Start of Supplied material
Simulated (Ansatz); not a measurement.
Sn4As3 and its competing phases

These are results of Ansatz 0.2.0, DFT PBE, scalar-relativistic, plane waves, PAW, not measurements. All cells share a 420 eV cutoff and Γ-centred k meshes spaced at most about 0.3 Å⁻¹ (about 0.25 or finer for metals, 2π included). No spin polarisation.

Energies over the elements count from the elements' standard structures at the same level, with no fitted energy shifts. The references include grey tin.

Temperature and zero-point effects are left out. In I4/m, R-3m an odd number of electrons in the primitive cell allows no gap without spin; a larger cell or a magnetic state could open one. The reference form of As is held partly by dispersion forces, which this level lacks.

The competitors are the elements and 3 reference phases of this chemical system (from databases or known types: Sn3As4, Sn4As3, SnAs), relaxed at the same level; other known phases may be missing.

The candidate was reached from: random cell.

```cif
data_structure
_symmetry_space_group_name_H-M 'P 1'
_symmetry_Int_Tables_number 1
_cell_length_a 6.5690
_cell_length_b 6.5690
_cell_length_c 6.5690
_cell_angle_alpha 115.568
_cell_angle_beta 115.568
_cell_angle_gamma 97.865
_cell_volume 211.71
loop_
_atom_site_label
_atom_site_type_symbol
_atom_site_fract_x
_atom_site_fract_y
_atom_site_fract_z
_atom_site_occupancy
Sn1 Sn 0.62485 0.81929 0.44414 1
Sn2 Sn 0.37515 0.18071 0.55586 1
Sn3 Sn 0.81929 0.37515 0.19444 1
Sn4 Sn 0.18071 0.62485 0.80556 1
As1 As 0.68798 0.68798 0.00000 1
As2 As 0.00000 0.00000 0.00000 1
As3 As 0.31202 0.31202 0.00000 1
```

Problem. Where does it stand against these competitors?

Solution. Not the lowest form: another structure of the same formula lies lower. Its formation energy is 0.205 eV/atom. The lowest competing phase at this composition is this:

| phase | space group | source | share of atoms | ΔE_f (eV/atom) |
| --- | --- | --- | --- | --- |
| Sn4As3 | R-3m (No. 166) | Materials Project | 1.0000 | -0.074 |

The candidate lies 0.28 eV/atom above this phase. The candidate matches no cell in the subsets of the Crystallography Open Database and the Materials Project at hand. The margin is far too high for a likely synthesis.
End of Supplied material

| Assigned task |
Copy out precisely the lines from the line with "Solution. Not the" to the line with "1.0000 | -0.074 |" in the material above, including those two lines and omitting all the rest.

| Expected answer |
Solution. Not the lowest form: another structure of the same formula lies lower. Its formation energy is 0.205 eV/atom. The lowest competing phase at this composition is this:

| phase | space group | source | share of atoms | ΔE_f (eV/atom) |
| --- | --- | --- | --- | --- |
| Sn4As3 | R-3m (No. 166) | Materials Project | 1.0000 | -0.074 |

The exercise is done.